*** Information ***

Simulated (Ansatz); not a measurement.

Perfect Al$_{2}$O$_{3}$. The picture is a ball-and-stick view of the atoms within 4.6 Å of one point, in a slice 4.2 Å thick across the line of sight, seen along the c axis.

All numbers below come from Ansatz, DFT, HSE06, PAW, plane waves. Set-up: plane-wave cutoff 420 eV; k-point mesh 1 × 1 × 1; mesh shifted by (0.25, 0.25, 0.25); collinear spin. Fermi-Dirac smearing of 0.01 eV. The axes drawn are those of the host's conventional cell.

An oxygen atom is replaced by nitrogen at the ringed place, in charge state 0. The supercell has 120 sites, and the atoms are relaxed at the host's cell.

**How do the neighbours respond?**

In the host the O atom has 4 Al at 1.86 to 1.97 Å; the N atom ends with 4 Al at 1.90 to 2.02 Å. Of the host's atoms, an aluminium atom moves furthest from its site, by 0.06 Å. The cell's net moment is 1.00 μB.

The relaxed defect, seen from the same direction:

*** End of Information ***

* Work request *
Repeat the records verbatim, every one of them.

* Response *
Simulated (Ansatz); not a measurement.

Perfect Al$_{2}$O$_{3}$. The picture is a ball-and-stick view of the atoms within 4.6 Å of one point, in a slice 4.2 Å thick across the line of sight, seen along the c axis.

All numbers below come from Ansatz, DFT, HSE06, PAW, plane waves. Set-up: plane-wave cutoff 420 eV; k-point mesh 1 × 1 × 1; mesh shifted by (0.25, 0.25, 0.25); collinear spin. Fermi-Dirac smearing of 0.01 eV. The axes drawn are those of the host's conventional cell.

An oxygen atom is replaced by nitrogen at the ringed place, in charge state 0. The supercell has 120 sites, and the atoms are relaxed at the host's cell.

**How do the neighbours respond?**

In the host the O atom has 4 Al at 1.86 to 1.97 Å; the N atom ends with 4 Al at 1.90 to 2.02 Å. Of the host's atoms, an aluminium atom moves furthest from its site, by 0.06 Å. The cell's net moment is 1.00 μB.

The relaxed defect, seen from the same direction:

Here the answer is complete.